# ASSIGNMENT
The task calls for each record to be given again exactly.

***

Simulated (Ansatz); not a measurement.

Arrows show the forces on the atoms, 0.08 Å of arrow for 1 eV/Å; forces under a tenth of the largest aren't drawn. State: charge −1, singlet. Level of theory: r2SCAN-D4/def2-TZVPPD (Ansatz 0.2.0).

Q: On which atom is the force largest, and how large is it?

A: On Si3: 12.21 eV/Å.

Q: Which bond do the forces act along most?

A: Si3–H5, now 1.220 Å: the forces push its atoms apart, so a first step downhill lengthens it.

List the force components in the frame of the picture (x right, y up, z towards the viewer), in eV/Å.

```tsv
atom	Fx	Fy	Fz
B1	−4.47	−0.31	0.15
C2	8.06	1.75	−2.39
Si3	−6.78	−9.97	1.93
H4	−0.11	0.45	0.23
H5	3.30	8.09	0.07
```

***

# EXERCISE RESPONSE
Simulated (Ansatz); not a measurement.

Arrows show the forces on the atoms, 0.08 Å of arrow for 1 eV/Å; forces under a tenth of the largest aren't drawn. State: charge −1, singlet. Level of theory: r2SCAN-D4/def2-TZVPPD (Ansatz 0.2.0).

Q: On which atom is the force largest, and how large is it?

A: On Si3: 12.21 eV/Å.

Q: Which bond do the forces act along most?

A: Si3–H5, now 1.220 Å: the forces push its atoms apart, so a first step downhill lengthens it.

List the force components in the frame of the picture (x right, y up, z towards the viewer), in eV/Å.

```tsv
atom	Fx	Fy	Fz
B1	−4.47	−0.31	0.15
C2	8.06	1.75	−2.39
Si3	−6.78	−9.97	1.93
H4	−0.11	0.45	0.23
H5	3.30	8.09	0.07
```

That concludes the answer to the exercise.